Start of Block
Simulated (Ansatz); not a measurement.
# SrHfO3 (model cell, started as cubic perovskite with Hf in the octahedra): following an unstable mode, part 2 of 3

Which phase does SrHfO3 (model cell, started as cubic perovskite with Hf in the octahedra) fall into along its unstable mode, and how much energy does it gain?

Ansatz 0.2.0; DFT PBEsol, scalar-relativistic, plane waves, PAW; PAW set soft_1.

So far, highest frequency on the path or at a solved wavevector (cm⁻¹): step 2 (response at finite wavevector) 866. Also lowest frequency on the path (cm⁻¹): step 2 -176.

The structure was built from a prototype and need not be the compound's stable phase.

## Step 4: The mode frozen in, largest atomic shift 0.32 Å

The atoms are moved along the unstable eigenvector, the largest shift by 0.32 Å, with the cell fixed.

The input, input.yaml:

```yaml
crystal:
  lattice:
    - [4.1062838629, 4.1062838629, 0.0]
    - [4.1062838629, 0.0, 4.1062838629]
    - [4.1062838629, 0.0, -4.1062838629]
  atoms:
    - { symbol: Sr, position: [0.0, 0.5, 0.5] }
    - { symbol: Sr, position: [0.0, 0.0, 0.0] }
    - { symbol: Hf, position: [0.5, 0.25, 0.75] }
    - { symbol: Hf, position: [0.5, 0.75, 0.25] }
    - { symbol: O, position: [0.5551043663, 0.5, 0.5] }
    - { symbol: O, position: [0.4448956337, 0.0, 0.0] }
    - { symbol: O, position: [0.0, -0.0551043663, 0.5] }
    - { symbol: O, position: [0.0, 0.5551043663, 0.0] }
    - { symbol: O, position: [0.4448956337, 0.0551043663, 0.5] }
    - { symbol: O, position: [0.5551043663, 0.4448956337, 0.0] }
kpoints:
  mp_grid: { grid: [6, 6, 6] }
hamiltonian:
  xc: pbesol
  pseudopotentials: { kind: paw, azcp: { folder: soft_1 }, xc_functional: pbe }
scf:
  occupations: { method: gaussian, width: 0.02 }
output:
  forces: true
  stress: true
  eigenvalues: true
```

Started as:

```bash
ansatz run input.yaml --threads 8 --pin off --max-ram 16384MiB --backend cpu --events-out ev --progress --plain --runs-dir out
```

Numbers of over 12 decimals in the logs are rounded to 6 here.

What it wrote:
End of Block

= Required action =
Among the records above, only the lines between the line holding "Which phase does" and the line holding "Numbers of over", inclusive, are to be output, exactly as written.

= Solution =
Which phase does SrHfO3 (model cell, started as cubic perovskite with Hf in the octahedra) fall into along its unstable mode, and how much energy does it gain?

Ansatz 0.2.0; DFT PBEsol, scalar-relativistic, plane waves, PAW; PAW set soft_1.

So far, highest frequency on the path or at a solved wavevector (cm⁻¹): step 2 (response at finite wavevector) 866. Also lowest frequency on the path (cm⁻¹): step 2 -176.

The structure was built from a prototype and need not be the compound's stable phase.

## Step 4: The mode frozen in, largest atomic shift 0.32 Å

The atoms are moved along the unstable eigenvector, the largest shift by 0.32 Å, with the cell fixed.

The input, input.yaml:

```yaml
crystal:
  lattice:
    - [4.1062838629, 4.1062838629, 0.0]
    - [4.1062838629, 0.0, 4.1062838629]
    - [4.1062838629, 0.0, -4.1062838629]
  atoms:
    - { symbol: Sr, position: [0.0, 0.5, 0.5] }
    - { symbol: Sr, position: [0.0, 0.0, 0.0] }
    - { symbol: Hf, position: [0.5, 0.25, 0.75] }
    - { symbol: Hf, position: [0.5, 0.75, 0.25] }
    - { symbol: O, position: [0.5551043663, 0.5, 0.5] }
    - { symbol: O, position: [0.4448956337, 0.0, 0.0] }
    - { symbol: O, position: [0.0, -0.0551043663, 0.5] }
    - { symbol: O, position: [0.0, 0.5551043663, 0.0] }
    - { symbol: O, position: [0.4448956337, 0.0551043663, 0.5] }
    - { symbol: O, position: [0.5551043663, 0.4448956337, 0.0] }
kpoints:
  mp_grid: { grid: [6, 6, 6] }
hamiltonian:
  xc: pbesol
  pseudopotentials: { kind: paw, azcp: { folder: soft_1 }, xc_functional: pbe }
scf:
  occupations: { method: gaussian, width: 0.02 }
output:
  forces: true
  stress: true
  eigenvalues: true
```

Started as:

```bash
ansatz run input.yaml --threads 8 --pin off --max-ram 16384MiB --backend cpu --events-out ev --progress --plain --runs-dir out
```

Numbers of over 12 decimals in the logs are rounded to 6 here.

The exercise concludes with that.